» **Requirement**
Somewhere below is a line with "- lattice parameter" and, later, a line with "Unless a cell"; repeat those two lines and all the lines between them, exactly as they are.

● ● ● ● ●
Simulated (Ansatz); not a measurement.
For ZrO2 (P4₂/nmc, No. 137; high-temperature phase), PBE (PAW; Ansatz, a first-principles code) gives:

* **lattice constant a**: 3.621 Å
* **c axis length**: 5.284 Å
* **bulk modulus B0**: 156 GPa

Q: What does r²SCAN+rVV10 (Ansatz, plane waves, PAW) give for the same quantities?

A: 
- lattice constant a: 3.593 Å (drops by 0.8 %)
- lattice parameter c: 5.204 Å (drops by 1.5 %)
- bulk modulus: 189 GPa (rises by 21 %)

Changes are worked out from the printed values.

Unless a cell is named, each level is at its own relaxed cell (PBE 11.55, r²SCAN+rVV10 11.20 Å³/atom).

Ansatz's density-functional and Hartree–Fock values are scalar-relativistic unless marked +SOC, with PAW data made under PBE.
● ● ● ● ●

» **Reply**
- lattice parameter c: 5.204 Å (drops by 1.5 %)
- bulk modulus: 189 GPa (rises by 21 %)

Changes are worked out from the printed values.

Unless a cell is named, each level is at its own relaxed cell (PBE 11.55, r²SCAN+rVV10 11.20 Å³/atom).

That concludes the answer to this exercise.